The answer must restate every entry exactly as it appears.

==== DATA EXTRACT

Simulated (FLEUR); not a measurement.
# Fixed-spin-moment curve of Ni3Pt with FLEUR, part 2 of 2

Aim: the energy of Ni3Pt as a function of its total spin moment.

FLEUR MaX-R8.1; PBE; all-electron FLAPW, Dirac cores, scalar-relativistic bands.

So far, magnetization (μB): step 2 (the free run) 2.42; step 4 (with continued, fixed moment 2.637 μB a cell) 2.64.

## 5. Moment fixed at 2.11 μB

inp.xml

========

* **ANSWER BOX**
Simulated (FLEUR); not a measurement.
# Fixed-spin-moment curve of Ni3Pt with FLEUR, part 2 of 2

Aim: the energy of Ni3Pt as a function of its total spin moment.

FLEUR MaX-R8.1; PBE; all-electron FLAPW, Dirac cores, scalar-relativistic bands.

So far, magnetization (μB): step 2 (the free run) 2.42; step 4 (with continued, fixed moment 2.637 μB a cell) 2.64.

## 5. Moment fixed at 2.11 μB

inp.xml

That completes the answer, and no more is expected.